- [Material shown]
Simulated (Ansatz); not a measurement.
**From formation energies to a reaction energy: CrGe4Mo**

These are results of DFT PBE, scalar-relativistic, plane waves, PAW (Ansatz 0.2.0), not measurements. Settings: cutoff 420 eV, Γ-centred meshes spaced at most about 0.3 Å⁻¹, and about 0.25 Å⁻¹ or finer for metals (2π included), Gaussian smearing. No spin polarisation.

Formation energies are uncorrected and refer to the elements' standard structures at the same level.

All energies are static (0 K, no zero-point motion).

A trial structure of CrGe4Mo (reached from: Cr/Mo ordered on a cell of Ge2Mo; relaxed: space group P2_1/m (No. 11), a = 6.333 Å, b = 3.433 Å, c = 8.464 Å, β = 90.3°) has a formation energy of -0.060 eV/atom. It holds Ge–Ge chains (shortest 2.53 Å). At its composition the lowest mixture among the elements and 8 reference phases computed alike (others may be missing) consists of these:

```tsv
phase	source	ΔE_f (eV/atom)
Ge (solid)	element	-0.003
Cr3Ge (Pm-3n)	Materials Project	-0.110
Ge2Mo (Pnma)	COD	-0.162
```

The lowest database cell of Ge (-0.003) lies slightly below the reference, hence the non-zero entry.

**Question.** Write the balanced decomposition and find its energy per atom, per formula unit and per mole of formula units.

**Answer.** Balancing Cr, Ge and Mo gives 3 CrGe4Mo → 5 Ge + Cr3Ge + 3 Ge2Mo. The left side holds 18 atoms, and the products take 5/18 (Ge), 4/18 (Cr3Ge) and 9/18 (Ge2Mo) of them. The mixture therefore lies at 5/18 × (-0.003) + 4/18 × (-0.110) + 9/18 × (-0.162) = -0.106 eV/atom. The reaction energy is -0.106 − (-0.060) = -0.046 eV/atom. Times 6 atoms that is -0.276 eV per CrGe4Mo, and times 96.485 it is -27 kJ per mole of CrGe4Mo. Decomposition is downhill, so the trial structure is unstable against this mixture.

- [Assignment] The stopping point is the line containing "These are results". Reproduce exactly every line of the material from the first through that one.

- [Task solution]
Simulated (Ansatz); not a measurement.
**From formation energies to a reaction energy: CrGe4Mo**

These are results of DFT PBE, scalar-relativistic, plane waves, PAW (Ansatz 0.2.0), not measurements. Settings: cutoff 420 eV, Γ-centred meshes spaced at most about 0.3 Å⁻¹, and about 0.25 Å⁻¹ or finer for metals (2π included), Gaussian smearing. No spin polarisation.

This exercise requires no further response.